◆ GIVEN DATA:

--*--

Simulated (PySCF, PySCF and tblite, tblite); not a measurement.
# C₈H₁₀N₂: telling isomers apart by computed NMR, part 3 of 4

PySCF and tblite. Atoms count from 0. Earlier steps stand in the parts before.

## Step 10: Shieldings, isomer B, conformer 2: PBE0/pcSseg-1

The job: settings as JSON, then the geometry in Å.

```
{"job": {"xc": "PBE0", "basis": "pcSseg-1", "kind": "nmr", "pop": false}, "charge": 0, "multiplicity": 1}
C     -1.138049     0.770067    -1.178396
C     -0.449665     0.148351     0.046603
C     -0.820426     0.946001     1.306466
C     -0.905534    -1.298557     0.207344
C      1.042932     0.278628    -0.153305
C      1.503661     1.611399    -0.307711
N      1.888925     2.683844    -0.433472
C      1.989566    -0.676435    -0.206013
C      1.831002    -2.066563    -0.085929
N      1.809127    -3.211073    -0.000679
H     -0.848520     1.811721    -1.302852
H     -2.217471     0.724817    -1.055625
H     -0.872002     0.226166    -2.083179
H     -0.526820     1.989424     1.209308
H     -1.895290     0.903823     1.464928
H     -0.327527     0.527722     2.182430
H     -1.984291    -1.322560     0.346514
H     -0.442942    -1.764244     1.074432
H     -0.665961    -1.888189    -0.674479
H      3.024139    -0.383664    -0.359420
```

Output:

--*--

What you should output is every line of the records above, from the first through the line containing "## Step 10: Shieldings, isomer", unchanged.

◆ WRITTEN RESPONSE:
Simulated (PySCF, PySCF and tblite, tblite); not a measurement.
# C₈H₁₀N₂: telling isomers apart by computed NMR, part 3 of 4

PySCF and tblite. Atoms count from 0. Earlier steps stand in the parts before.

## Step 10: Shieldings, isomer B, conformer 2: PBE0/pcSseg-1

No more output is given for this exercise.